*EXTRACTED RECORDS*.
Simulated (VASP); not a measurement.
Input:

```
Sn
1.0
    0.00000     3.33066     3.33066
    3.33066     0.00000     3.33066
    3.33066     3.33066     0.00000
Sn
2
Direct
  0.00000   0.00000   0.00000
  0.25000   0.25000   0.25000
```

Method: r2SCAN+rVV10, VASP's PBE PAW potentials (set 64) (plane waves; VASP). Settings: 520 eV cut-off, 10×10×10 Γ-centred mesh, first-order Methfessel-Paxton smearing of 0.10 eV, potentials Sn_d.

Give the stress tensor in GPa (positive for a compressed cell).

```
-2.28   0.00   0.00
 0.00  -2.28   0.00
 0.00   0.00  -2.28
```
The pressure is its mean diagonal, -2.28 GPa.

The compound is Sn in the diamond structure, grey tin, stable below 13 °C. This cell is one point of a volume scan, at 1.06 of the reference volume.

*TASK ITEM*. A faithful, word-for-word transcript of the material above is the required answer.

*YOUR SOLUTION*.
Simulated (VASP); not a measurement.
Input:

```
Sn
1.0
    0.00000     3.33066     3.33066
    3.33066     0.00000     3.33066
    3.33066     3.33066     0.00000
Sn
2
Direct
  0.00000   0.00000   0.00000
  0.25000   0.25000   0.25000
```

Method: r2SCAN+rVV10, VASP's PBE PAW potentials (set 64) (plane waves; VASP). Settings: 520 eV cut-off, 10×10×10 Γ-centred mesh, first-order Methfessel-Paxton smearing of 0.10 eV, potentials Sn_d.

Give the stress tensor in GPa (positive for a compressed cell).

```
-2.28   0.00   0.00
 0.00  -2.28   0.00
 0.00   0.00  -2.28
```
The pressure is its mean diagonal, -2.28 GPa.

The compound is Sn in the diamond structure, grey tin, stable below 13 °C. This cell is one point of a volume scan, at 1.06 of the reference volume.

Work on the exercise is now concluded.